_Data extracts_:
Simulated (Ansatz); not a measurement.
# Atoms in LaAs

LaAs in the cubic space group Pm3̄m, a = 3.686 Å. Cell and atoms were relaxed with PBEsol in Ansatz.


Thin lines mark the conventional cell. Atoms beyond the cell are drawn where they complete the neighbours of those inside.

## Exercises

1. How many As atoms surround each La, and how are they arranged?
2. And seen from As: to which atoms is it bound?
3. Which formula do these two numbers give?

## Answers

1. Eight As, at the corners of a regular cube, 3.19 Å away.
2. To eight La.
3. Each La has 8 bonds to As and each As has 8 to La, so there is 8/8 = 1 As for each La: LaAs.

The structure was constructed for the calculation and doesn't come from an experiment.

_Assigned task_: Quote the listing in full, please, keeping every line exact.

_Task result_:
Simulated (Ansatz); not a measurement.
# Atoms in LaAs

LaAs in the cubic space group Pm3̄m, a = 3.686 Å. Cell and atoms were relaxed with PBEsol in Ansatz.


Thin lines mark the conventional cell. Atoms beyond the cell are drawn where they complete the neighbours of those inside.

## Exercises

1. How many As atoms surround each La, and how are they arranged?
2. And seen from As: to which atoms is it bound?
3. Which formula do these two numbers give?

## Answers

1. Eight As, at the corners of a regular cube, 3.19 Å away.
2. To eight La.
3. Each La has 8 bonds to As and each As has 8 to La, so there is 8/8 = 1 As for each La: LaAs.

The structure was constructed for the calculation and doesn't come from an experiment.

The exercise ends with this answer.